# Exercise
Transcribe the lines from the start of the data below through the line with "1.05 | 0.0 |", word for word and nothing more.

# Given data
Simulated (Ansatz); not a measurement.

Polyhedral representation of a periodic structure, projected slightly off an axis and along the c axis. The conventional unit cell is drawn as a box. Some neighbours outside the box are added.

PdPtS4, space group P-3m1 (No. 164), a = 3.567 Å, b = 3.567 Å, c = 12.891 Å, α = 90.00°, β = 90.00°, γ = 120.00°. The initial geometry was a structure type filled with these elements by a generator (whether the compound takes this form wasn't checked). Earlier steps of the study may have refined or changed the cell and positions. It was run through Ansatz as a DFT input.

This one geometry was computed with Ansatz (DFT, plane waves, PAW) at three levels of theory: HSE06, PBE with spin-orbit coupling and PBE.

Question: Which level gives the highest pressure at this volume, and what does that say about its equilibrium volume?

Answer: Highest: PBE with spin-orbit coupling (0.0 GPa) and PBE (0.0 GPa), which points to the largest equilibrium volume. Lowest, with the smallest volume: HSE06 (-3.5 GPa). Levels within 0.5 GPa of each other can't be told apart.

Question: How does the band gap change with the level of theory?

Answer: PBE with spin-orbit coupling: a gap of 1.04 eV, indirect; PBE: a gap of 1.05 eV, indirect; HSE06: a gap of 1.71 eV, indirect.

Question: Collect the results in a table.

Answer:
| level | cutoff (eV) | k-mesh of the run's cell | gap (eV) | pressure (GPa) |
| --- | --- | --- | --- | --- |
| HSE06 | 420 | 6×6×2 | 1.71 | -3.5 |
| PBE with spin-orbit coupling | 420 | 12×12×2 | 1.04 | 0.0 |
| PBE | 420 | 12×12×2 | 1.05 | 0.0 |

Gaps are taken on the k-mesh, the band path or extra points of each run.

# Task solution
Simulated (Ansatz); not a measurement.

Polyhedral representation of a periodic structure, projected slightly off an axis and along the c axis. The conventional unit cell is drawn as a box. Some neighbours outside the box are added.

PdPtS4, space group P-3m1 (No. 164), a = 3.567 Å, b = 3.567 Å, c = 12.891 Å, α = 90.00°, β = 90.00°, γ = 120.00°. The initial geometry was a structure type filled with these elements by a generator (whether the compound takes this form wasn't checked). Earlier steps of the study may have refined or changed the cell and positions. It was run through Ansatz as a DFT input.

This one geometry was computed with Ansatz (DFT, plane waves, PAW) at three levels of theory: HSE06, PBE with spin-orbit coupling and PBE.

Question: Which level gives the highest pressure at this volume, and what does that say about its equilibrium volume?

Answer: Highest: PBE with spin-orbit coupling (0.0 GPa) and PBE (0.0 GPa), which points to the largest equilibrium volume. Lowest, with the smallest volume: HSE06 (-3.5 GPa). Levels within 0.5 GPa of each other can't be told apart.

Question: How does the band gap change with the level of theory?

Answer: PBE with spin-orbit coupling: a gap of 1.04 eV, indirect; PBE: a gap of 1.05 eV, indirect; HSE06: a gap of 1.71 eV, indirect.

Question: Collect the results in a table.

Answer:
| level | cutoff (eV) | k-mesh of the run's cell | gap (eV) | pressure (GPa) |
| --- | --- | --- | --- | --- |
| HSE06 | 420 | 6×6×2 | 1.71 | -3.5 |
| PBE with spin-orbit coupling | 420 | 12×12×2 | 1.04 | 0.0 |
| PBE | 420 | 12×12×2 | 1.05 | 0.0 |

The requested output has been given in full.